%%

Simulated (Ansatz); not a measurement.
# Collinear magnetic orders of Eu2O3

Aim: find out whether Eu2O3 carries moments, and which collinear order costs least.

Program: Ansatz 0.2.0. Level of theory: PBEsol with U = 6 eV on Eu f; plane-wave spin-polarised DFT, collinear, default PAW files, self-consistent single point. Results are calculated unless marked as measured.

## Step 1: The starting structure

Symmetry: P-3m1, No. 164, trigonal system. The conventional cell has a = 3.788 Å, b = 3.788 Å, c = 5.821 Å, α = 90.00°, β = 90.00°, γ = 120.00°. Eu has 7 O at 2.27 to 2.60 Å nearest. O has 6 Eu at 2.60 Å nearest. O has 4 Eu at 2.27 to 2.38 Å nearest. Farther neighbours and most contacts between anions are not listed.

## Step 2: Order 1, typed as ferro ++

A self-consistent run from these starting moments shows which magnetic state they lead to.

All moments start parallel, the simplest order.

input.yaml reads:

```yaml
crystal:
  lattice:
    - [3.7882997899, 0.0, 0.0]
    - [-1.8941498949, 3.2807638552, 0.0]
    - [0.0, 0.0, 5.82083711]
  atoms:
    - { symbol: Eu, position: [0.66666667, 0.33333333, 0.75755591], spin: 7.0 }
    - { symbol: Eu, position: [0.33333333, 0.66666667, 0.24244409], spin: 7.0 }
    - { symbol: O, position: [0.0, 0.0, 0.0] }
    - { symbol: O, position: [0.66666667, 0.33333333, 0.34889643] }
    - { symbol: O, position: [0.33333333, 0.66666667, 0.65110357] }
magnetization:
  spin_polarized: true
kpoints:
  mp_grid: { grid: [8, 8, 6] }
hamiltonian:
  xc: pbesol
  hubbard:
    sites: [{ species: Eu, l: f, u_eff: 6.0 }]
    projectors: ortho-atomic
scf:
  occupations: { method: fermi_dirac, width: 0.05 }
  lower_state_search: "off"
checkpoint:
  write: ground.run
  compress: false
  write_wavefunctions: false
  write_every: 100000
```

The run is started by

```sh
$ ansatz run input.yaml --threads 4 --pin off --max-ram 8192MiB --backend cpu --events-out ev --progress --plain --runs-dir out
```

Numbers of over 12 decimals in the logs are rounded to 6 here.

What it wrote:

%%

Output the data exactly, from the first line through the line that holds "A self-consistent run", so that no later line appears.

Simulated (Ansatz); not a measurement.
# Collinear magnetic orders of Eu2O3

Aim: find out whether Eu2O3 carries moments, and which collinear order costs least.

Program: Ansatz 0.2.0. Level of theory: PBEsol with U = 6 eV on Eu f; plane-wave spin-polarised DFT, collinear, default PAW files, self-consistent single point. Results are calculated unless marked as measured.

## Step 1: The starting structure

Symmetry: P-3m1, No. 164, trigonal system. The conventional cell has a = 3.788 Å, b = 3.788 Å, c = 5.821 Å, α = 90.00°, β = 90.00°, γ = 120.00°. Eu has 7 O at 2.27 to 2.60 Å nearest. O has 6 Eu at 2.60 Å nearest. O has 4 Eu at 2.27 to 2.38 Å nearest. Farther neighbours and most contacts between anions are not listed.

## Step 2: Order 1, typed as ferro ++

A self-consistent run from these starting moments shows which magnetic state they lead to.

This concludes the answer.